Top of Supplied entries

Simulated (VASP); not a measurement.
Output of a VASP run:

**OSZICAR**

Bottom of Supplied entries

> **Requirement**:
The expected output is the exact run of lines from the start of the entries through the line with "Output of a", inclusive.

> **Response**:
Simulated (VASP); not a measurement.
Output of a VASP run:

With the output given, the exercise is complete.